[SUPPLIED DATA Boundary: Start]
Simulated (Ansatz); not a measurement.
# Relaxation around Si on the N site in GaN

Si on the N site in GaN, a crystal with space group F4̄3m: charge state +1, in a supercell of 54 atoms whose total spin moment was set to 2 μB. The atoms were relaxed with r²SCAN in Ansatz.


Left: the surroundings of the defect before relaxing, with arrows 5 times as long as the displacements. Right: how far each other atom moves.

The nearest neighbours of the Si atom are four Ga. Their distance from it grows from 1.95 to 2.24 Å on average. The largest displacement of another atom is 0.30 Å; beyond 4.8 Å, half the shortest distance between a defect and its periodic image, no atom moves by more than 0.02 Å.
[SUPPLIED DATA Boundary: End]

▸ EXERCISE: Output every record above exactly as it appears.

▸ RESPONSE BOX:
Simulated (Ansatz); not a measurement.
# Relaxation around Si on the N site in GaN

Si on the N site in GaN, a crystal with space group F4̄3m: charge state +1, in a supercell of 54 atoms whose total spin moment was set to 2 μB. The atoms were relaxed with r²SCAN in Ansatz.


Left: the surroundings of the defect before relaxing, with arrows 5 times as long as the displacements. Right: how far each other atom moves.

The nearest neighbours of the Si atom are four Ga. Their distance from it grows from 1.95 to 2.24 Å on average. The largest displacement of another atom is 0.30 Å; beyond 4.8 Å, half the shortest distance between a defect and its periodic image, no atom moves by more than 0.02 Å.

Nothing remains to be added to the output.